**BRIEF**
Write out all of the entries, matching the original exactly.

**LISTED ENTRIES**
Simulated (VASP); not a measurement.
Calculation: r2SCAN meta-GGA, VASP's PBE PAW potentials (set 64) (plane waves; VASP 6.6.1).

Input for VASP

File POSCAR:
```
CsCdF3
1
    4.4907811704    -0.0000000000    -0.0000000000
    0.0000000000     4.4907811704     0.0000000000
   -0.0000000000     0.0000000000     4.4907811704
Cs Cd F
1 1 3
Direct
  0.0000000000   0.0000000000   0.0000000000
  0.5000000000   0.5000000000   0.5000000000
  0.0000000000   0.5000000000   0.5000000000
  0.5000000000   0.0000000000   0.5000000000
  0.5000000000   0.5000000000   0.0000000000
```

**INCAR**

**TASK OUTPUT**
Simulated (VASP); not a measurement.
Calculation: r2SCAN meta-GGA, VASP's PBE PAW potentials (set 64) (plane waves; VASP 6.6.1).

Input for VASP

File POSCAR:
```
CsCdF3
1
    4.4907811704    -0.0000000000    -0.0000000000
    0.0000000000     4.4907811704     0.0000000000
   -0.0000000000     0.0000000000     4.4907811704
Cs Cd F
1 1 3
Direct
  0.0000000000   0.0000000000   0.0000000000
  0.5000000000   0.5000000000   0.5000000000
  0.0000000000   0.5000000000   0.5000000000
  0.5000000000   0.0000000000   0.5000000000
  0.5000000000   0.5000000000   0.0000000000
```

**INCAR**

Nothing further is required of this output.